**TASK ITEM**
Below are records; quote them exactly from the first line through the line that contains "- Total spin moment of the cell: about 1.1 μB".

**DATASET EXTRACT**
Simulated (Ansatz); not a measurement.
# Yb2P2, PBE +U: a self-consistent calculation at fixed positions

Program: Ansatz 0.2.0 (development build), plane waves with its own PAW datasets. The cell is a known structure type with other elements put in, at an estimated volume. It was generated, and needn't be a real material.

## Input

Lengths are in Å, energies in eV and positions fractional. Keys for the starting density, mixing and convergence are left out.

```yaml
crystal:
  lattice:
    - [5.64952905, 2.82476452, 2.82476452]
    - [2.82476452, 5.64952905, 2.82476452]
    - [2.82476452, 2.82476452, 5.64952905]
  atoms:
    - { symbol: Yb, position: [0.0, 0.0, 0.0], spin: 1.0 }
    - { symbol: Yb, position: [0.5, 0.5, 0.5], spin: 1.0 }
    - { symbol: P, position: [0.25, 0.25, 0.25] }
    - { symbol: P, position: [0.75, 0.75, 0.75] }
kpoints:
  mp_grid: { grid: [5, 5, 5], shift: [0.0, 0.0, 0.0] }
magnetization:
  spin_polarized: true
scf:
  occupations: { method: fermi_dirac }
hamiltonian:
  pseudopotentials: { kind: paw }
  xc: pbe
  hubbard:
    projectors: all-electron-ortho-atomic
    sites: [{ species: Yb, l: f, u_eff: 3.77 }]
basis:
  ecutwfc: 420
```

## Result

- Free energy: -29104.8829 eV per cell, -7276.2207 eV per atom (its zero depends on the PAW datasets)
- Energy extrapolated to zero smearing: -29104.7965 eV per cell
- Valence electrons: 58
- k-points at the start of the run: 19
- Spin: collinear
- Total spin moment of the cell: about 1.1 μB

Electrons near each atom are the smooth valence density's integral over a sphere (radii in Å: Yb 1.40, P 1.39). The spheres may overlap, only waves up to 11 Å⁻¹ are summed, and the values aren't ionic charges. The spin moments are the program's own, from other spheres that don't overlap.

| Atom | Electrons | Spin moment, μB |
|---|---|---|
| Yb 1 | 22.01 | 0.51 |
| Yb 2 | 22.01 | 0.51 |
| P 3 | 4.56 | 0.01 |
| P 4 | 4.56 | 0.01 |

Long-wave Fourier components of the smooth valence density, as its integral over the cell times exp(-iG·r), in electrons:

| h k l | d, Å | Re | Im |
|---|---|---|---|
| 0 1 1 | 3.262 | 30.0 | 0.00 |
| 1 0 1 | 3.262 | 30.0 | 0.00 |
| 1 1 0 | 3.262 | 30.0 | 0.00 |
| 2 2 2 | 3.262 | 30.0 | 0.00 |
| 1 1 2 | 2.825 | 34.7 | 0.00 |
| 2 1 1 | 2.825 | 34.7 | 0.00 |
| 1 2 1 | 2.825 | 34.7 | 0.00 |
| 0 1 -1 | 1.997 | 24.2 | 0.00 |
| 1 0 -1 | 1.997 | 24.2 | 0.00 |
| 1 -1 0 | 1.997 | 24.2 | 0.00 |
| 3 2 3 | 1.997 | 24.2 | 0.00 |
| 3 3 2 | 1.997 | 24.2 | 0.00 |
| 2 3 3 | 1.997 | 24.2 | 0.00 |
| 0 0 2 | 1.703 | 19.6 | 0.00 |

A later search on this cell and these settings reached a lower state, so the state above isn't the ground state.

**EXERCISE RESPONSE**
Simulated (Ansatz); not a measurement.
# Yb2P2, PBE +U: a self-consistent calculation at fixed positions

Program: Ansatz 0.2.0 (development build), plane waves with its own PAW datasets. The cell is a known structure type with other elements put in, at an estimated volume. It was generated, and needn't be a real material.

## Input

Lengths are in Å, energies in eV and positions fractional. Keys for the starting density, mixing and convergence are left out.

```yaml
crystal:
  lattice:
    - [5.64952905, 2.82476452, 2.82476452]
    - [2.82476452, 5.64952905, 2.82476452]
    - [2.82476452, 2.82476452, 5.64952905]
  atoms:
    - { symbol: Yb, position: [0.0, 0.0, 0.0], spin: 1.0 }
    - { symbol: Yb, position: [0.5, 0.5, 0.5], spin: 1.0 }
    - { symbol: P, position: [0.25, 0.25, 0.25] }
    - { symbol: P, position: [0.75, 0.75, 0.75] }
kpoints:
  mp_grid: { grid: [5, 5, 5], shift: [0.0, 0.0, 0.0] }
magnetization:
  spin_polarized: true
scf:
  occupations: { method: fermi_dirac }
hamiltonian:
  pseudopotentials: { kind: paw }
  xc: pbe
  hubbard:
    projectors: all-electron-ortho-atomic
    sites: [{ species: Yb, l: f, u_eff: 3.77 }]
basis:
  ecutwfc: 420
```

## Result

- Free energy: -29104.8829 eV per cell, -7276.2207 eV per atom (its zero depends on the PAW datasets)
- Energy extrapolated to zero smearing: -29104.7965 eV per cell
- Valence electrons: 58
- k-points at the start of the run: 19
- Spin: collinear
- Total spin moment of the cell: about 1.1 μB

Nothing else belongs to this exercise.